▸ **Brief**:
Could every line of the data be printed exactly as it reads?

......

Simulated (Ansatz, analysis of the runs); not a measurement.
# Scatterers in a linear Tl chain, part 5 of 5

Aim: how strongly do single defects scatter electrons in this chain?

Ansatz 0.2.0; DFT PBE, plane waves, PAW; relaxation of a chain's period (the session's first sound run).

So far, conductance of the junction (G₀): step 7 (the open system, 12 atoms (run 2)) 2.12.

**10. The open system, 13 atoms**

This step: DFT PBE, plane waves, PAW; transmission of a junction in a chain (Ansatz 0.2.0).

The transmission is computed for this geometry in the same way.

......

▸ **Expected answer**:
Simulated (Ansatz, analysis of the runs); not a measurement.
# Scatterers in a linear Tl chain, part 5 of 5

Aim: how strongly do single defects scatter electrons in this chain?

Ansatz 0.2.0; DFT PBE, plane waves, PAW; relaxation of a chain's period (the session's first sound run).

So far, conductance of the junction (G₀): step 7 (the open system, 12 atoms (run 2)) 2.12.

**10. The open system, 13 atoms**

This step: DFT PBE, plane waves, PAW; transmission of a junction in a chain (Ansatz 0.2.0).

The transmission is computed for this geometry in the same way.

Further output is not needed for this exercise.